+++++
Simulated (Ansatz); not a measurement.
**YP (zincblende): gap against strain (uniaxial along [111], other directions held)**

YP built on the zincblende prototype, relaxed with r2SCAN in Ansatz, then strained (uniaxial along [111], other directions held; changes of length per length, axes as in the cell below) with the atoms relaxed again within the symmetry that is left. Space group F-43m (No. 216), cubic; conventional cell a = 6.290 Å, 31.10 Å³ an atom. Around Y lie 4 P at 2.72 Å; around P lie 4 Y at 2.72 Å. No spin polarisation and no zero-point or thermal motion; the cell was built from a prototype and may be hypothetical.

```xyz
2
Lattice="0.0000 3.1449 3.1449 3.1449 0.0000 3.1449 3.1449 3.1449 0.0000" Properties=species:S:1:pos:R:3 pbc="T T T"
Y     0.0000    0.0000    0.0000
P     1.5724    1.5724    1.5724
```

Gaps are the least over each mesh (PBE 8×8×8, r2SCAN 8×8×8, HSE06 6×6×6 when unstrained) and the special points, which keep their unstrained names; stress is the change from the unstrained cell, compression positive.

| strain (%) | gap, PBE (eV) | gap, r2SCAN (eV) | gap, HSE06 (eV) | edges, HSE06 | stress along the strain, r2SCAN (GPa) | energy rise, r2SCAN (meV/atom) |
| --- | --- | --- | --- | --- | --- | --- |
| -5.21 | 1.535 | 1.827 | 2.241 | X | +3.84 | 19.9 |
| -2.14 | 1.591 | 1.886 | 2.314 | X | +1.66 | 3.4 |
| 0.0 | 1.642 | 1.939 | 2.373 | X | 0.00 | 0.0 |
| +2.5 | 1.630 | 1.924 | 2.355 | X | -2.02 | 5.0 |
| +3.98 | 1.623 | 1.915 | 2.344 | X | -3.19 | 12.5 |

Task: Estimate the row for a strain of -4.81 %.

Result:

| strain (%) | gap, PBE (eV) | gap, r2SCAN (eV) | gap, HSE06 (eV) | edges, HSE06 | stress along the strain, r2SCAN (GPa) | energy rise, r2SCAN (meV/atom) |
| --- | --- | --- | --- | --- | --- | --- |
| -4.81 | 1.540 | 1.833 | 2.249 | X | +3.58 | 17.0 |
+++++

-- Brief --
All that is needed is the opening run of the data, given again exactly: please include every line from the first through the line with "other directions held)**", both ends kept.

-- Exercise output --
Simulated (Ansatz); not a measurement.
**YP (zincblende): gap against strain (uniaxial along [111], other directions held)**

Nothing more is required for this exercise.